» WORK ITEM:
Retype, word for word, every line from the one holding "Alike in both" through the one holding "waves, PAW |" in the entries below, both included, and only those lines.

━━━━━━━━━━━━━━━━━━━━━━━━━━━━━━

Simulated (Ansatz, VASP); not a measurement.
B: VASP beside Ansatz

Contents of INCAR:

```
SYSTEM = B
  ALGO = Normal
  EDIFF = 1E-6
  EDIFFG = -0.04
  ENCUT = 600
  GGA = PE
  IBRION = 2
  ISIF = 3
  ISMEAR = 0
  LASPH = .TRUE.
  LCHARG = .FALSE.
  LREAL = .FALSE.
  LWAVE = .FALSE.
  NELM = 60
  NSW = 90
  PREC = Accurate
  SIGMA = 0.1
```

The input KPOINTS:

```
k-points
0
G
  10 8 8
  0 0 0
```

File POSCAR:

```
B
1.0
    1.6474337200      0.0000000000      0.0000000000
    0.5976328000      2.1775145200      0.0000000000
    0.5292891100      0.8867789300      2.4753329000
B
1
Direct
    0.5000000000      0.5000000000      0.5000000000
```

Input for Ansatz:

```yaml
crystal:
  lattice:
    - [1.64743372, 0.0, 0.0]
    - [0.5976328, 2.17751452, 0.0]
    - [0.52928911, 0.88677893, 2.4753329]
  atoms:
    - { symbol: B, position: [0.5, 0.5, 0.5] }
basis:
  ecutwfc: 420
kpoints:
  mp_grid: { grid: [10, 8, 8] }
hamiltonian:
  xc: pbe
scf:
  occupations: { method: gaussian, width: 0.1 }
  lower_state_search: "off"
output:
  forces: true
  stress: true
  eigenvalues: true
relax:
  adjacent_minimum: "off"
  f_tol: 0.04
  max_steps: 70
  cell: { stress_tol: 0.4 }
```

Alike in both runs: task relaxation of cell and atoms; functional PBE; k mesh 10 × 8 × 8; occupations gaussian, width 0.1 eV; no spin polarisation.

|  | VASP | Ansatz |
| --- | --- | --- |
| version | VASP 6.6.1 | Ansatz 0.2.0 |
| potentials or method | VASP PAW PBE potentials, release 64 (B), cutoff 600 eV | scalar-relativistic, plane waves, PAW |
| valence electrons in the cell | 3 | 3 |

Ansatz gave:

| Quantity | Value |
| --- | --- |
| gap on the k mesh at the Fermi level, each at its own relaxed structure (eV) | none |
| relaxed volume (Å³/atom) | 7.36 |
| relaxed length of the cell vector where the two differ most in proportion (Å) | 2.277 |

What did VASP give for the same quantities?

━━━━━━━━━━━━━━━━━━━━━━━━━━━━━━

» WRITTEN ANSWER:
Alike in both runs: task relaxation of cell and atoms; functional PBE; k mesh 10 × 8 × 8; occupations gaussian, width 0.1 eV; no spin polarisation.

|  | VASP | Ansatz |
| --- | --- | --- |
| version | VASP 6.6.1 | Ansatz 0.2.0 |
| potentials or method | VASP PAW PBE potentials, release 64 (B), cutoff 600 eV | scalar-relativistic, plane waves, PAW |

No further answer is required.